(Data to examine)
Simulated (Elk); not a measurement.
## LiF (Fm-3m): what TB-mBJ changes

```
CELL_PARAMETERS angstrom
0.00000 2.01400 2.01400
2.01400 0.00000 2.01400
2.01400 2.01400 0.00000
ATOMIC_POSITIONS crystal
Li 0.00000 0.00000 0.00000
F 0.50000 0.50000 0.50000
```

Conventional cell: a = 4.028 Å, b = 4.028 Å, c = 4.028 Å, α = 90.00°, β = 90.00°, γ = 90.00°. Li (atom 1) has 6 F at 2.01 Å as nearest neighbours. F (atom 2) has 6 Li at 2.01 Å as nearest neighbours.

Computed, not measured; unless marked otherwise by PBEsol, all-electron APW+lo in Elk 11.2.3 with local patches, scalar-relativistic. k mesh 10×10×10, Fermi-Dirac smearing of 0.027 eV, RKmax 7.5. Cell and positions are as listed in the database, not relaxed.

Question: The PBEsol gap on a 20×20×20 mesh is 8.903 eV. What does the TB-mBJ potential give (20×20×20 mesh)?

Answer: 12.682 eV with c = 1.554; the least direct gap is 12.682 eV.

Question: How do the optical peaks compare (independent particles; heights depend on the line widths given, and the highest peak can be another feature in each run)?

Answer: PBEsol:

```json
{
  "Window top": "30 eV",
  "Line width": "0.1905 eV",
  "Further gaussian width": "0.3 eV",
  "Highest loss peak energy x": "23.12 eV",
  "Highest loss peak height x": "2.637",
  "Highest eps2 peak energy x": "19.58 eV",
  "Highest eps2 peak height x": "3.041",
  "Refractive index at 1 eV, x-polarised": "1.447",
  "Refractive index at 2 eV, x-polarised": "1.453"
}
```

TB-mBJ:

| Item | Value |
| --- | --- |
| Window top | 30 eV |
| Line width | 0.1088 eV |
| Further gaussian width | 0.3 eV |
(End Data to examine)

Brief – Your answer should be the exact lines above from the one with "## LiF (Fm-3m): what TB-mBJ changes" through the one with "Answer: 12.682 eV", both included, and nothing besides.

Answer space –
## LiF (Fm-3m): what TB-mBJ changes

```
CELL_PARAMETERS angstrom
0.00000 2.01400 2.01400
2.01400 0.00000 2.01400
2.01400 2.01400 0.00000
ATOMIC_POSITIONS crystal
Li 0.00000 0.00000 0.00000
F 0.50000 0.50000 0.50000
```

Conventional cell: a = 4.028 Å, b = 4.028 Å, c = 4.028 Å, α = 90.00°, β = 90.00°, γ = 90.00°. Li (atom 1) has 6 F at 2.01 Å as nearest neighbours. F (atom 2) has 6 Li at 2.01 Å as nearest neighbours.

Computed, not measured; unless marked otherwise by PBEsol, all-electron APW+lo in Elk 11.2.3 with local patches, scalar-relativistic. k mesh 10×10×10, Fermi-Dirac smearing of 0.027 eV, RKmax 7.5. Cell and positions are as listed in the database, not relaxed.

Question: The PBEsol gap on a 20×20×20 mesh is 8.903 eV. What does the TB-mBJ potential give (20×20×20 mesh)?

Answer: 12.682 eV with c = 1.554; the least direct gap is 12.682 eV.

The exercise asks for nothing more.